* _Supplied data_:
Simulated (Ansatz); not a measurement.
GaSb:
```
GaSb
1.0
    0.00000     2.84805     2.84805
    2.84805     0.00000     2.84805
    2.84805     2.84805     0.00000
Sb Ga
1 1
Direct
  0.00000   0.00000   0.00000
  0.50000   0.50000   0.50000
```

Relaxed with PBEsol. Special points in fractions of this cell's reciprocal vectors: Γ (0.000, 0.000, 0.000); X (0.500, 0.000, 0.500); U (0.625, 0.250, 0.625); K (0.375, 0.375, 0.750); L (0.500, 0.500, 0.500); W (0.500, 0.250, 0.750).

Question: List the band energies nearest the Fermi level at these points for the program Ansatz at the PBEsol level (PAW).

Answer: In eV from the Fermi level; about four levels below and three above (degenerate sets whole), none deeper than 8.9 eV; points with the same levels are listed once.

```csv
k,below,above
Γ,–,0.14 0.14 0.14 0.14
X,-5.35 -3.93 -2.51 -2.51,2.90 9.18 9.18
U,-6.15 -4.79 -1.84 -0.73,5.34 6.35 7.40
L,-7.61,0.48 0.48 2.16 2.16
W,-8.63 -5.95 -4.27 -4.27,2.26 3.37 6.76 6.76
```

* _Brief_: Give the whole listing again, character for character.

* _Written answer_:
Simulated (Ansatz); not a measurement.
GaSb:
```
GaSb
1.0
    0.00000     2.84805     2.84805
    2.84805     0.00000     2.84805
    2.84805     2.84805     0.00000
Sb Ga
1 1
Direct
  0.00000   0.00000   0.00000
  0.50000   0.50000   0.50000
```

Relaxed with PBEsol. Special points in fractions of this cell's reciprocal vectors: Γ (0.000, 0.000, 0.000); X (0.500, 0.000, 0.500); U (0.625, 0.250, 0.625); K (0.375, 0.375, 0.750); L (0.500, 0.500, 0.500); W (0.500, 0.250, 0.750).

Question: List the band energies nearest the Fermi level at these points for the program Ansatz at the PBEsol level (PAW).

Answer: In eV from the Fermi level; about four levels below and three above (degenerate sets whole), none deeper than 8.9 eV; points with the same levels are listed once.

```csv
k,below,above
Γ,–,0.14 0.14 0.14 0.14
X,-5.35 -3.93 -2.51 -2.51,2.90 9.18 9.18
U,-6.15 -4.79 -1.84 -0.73,5.34 6.35 7.40
L,-7.61,0.48 0.48 2.16 2.16
W,-8.63 -5.95 -4.27 -4.27,2.26 3.37 6.76 6.76
```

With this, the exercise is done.